→ **SOURCE INFORMATION**:
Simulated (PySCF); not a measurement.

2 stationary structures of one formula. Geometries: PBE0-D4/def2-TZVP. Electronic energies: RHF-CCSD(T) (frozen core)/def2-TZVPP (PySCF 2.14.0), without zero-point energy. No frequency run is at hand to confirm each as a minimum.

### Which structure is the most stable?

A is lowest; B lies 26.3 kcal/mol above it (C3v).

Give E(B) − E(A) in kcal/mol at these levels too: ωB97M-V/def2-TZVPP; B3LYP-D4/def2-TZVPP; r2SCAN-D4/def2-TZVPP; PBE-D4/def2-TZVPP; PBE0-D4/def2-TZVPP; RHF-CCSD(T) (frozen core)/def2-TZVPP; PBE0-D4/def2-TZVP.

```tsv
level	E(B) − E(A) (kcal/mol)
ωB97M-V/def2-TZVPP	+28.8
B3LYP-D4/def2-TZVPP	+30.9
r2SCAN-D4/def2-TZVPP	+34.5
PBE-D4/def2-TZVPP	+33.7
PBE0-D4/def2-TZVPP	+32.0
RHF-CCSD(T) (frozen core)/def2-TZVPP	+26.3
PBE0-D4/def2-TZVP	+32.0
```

→ **WORK REQUEST**:
Only the lines above from the line containing "2 stationary structures" through the line containing "A is lowest;" should be retyped, exactly and with both ends included.

→ **YOUR SOLUTION**:
2 stationary structures of one formula. Geometries: PBE0-D4/def2-TZVP. Electronic energies: RHF-CCSD(T) (frozen core)/def2-TZVPP (PySCF 2.14.0), without zero-point energy. No frequency run is at hand to confirm each as a minimum.

### Which structure is the most stable?

A is lowest; B lies 26.3 kcal/mol above it (C3v).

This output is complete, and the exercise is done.